--------------------------------------------------
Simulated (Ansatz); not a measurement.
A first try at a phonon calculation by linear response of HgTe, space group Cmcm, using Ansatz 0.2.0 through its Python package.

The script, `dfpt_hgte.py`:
--------------------------------------------------

## REQUIREMENT
Go back to the start of the listing above. Reproduce each line exactly, ending with the line that contains "A first try".

## WRITTEN ANSWER
Simulated (Ansatz); not a measurement.
A first try at a phonon calculation by linear response of HgTe, space group Cmcm, using Ansatz 0.2.0 through its Python package.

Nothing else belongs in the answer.